## Work request
Write out every line exactly, from the first line of the records below through the line that contains "Output of a".

## Data extract
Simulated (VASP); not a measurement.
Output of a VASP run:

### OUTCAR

## Problem solution
Simulated (VASP); not a measurement.
Output of a VASP run:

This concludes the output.